_ _ _

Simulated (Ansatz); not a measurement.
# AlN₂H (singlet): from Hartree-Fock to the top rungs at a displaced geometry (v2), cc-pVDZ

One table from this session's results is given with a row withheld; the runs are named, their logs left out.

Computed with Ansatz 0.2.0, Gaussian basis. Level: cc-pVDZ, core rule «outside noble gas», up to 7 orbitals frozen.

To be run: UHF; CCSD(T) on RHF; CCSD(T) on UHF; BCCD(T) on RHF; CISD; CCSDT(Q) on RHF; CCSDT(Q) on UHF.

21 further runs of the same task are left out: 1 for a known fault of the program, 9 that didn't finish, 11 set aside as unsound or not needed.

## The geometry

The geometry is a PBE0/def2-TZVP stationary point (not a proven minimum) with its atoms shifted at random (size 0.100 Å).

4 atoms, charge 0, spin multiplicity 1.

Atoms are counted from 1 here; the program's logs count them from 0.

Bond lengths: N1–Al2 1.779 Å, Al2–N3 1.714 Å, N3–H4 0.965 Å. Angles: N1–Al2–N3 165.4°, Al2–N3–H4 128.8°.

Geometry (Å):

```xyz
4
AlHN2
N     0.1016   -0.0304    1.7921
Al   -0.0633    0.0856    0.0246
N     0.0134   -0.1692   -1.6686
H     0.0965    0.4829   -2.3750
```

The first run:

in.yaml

_ _ _

▶ ACTIVITY:
Would you print exactly and only the lines of the material above that run from the line with "21 further runs" through the line with "4 atoms, charge 0, spin multiplicity 1.", both included?

▶ EXERCISE OUTPUT:
21 further runs of the same task are left out: 1 for a known fault of the program, 9 that didn't finish, 11 set aside as unsound or not needed.

## The geometry

The geometry is a PBE0/def2-TZVP stationary point (not a proven minimum) with its atoms shifted at random (size 0.100 Å).

4 atoms, charge 0, spin multiplicity 1.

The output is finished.